◆ **Supplied material**
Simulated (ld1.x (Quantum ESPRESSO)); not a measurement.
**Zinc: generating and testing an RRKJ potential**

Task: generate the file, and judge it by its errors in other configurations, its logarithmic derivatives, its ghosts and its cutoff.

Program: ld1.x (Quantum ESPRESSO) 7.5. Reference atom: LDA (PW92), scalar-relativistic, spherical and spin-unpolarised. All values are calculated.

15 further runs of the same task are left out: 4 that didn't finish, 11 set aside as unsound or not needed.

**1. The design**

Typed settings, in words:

◆ **Action item**
Would you output the material above once more, exactly as given?

◆ **Exercise response**
Simulated (ld1.x (Quantum ESPRESSO)); not a measurement.
**Zinc: generating and testing an RRKJ potential**

Task: generate the file, and judge it by its errors in other configurations, its logarithmic derivatives, its ghosts and its cutoff.

Program: ld1.x (Quantum ESPRESSO) 7.5. Reference atom: LDA (PW92), scalar-relativistic, spherical and spin-unpolarised. All values are calculated.

15 further runs of the same task are left out: 4 that didn't finish, 11 set aside as unsound or not needed.

**1. The design**

Typed settings, in words:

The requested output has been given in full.